[Opening EXTRACTED MATERIAL section]

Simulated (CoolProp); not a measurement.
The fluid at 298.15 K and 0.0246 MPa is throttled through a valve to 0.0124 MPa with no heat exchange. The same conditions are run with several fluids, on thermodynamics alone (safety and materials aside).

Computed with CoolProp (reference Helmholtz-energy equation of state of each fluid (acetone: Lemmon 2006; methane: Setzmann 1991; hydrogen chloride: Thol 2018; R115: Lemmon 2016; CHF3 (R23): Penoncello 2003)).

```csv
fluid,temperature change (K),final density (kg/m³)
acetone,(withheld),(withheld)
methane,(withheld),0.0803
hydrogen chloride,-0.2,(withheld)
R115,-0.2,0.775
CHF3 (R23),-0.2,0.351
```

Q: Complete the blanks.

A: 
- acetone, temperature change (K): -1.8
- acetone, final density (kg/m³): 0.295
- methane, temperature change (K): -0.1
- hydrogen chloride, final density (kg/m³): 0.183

[Closing EXTRACTED MATERIAL section]

WORK TASK: What do the lines above say from the one containing "- acetone, temperature change (K): -1.8" down to the one containing "- methane, temperature change (K): -0.1"? Return them exactly, both end lines included, and only them.

EXPECTED ANSWER:
- acetone, temperature change (K): -1.8
- acetone, final density (kg/m³): 0.295
- methane, temperature change (K): -0.1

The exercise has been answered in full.